▸ Work item
Return exactly the lines below, starting with the one that has "## Step 1: The structure" and going on through the one that has "Numbers of over".

▸ Supplied entries
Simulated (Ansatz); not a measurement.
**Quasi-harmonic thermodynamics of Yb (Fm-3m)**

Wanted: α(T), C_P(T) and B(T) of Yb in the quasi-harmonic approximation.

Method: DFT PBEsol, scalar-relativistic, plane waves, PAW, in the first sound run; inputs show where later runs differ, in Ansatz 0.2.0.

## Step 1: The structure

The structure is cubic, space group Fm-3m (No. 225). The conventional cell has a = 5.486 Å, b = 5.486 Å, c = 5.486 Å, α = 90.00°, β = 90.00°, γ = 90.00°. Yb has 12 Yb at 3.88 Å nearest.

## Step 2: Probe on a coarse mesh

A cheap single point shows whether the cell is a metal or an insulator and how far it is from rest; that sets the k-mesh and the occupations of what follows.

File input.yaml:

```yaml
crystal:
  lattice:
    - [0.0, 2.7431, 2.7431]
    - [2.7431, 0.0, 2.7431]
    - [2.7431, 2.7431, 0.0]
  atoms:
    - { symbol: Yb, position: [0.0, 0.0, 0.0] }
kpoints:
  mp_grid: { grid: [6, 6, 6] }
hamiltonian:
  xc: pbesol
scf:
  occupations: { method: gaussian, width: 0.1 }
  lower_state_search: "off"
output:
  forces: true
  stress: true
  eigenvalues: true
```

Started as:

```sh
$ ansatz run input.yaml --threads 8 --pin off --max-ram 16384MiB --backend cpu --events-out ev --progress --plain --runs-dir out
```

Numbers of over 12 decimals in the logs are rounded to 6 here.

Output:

▸ Reply
## Step 1: The structure

The structure is cubic, space group Fm-3m (No. 225). The conventional cell has a = 5.486 Å, b = 5.486 Å, c = 5.486 Å, α = 90.00°, β = 90.00°, γ = 90.00°. Yb has 12 Yb at 3.88 Å nearest.

## Step 2: Probe on a coarse mesh

A cheap single point shows whether the cell is a metal or an insulator and how far it is from rest; that sets the k-mesh and the occupations of what follows.

File input.yaml:

```yaml
crystal:
  lattice:
    - [0.0, 2.7431, 2.7431]
    - [2.7431, 0.0, 2.7431]
    - [2.7431, 2.7431, 0.0]
  atoms:
    - { symbol: Yb, position: [0.0, 0.0, 0.0] }
kpoints:
  mp_grid: { grid: [6, 6, 6] }
hamiltonian:
  xc: pbesol
scf:
  occupations: { method: gaussian, width: 0.1 }
  lower_state_search: "off"
output:
  forces: true
  stress: true
  eigenvalues: true
```

Started as:

```sh
$ ansatz run input.yaml --threads 8 --pin off --max-ram 16384MiB --backend cpu --events-out ev --progress --plain --runs-dir out
```

Numbers of over 12 decimals in the logs are rounded to 6 here.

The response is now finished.